Segment Start: Entries shown
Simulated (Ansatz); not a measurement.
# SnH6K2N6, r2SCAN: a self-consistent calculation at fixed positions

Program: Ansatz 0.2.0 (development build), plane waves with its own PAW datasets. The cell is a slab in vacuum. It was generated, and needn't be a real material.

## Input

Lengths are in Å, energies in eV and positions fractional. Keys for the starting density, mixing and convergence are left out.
Segment End: Entries shown

Work item: Transcribe all of the data exactly, leaving no line out.

Answer area:
Simulated (Ansatz); not a measurement.
# SnH6K2N6, r2SCAN: a self-consistent calculation at fixed positions

Program: Ansatz 0.2.0 (development build), plane waves with its own PAW datasets. The cell is a slab in vacuum. It was generated, and needn't be a real material.

## Input

Lengths are in Å, energies in eV and positions fractional. Keys for the starting density, mixing and convergence are left out.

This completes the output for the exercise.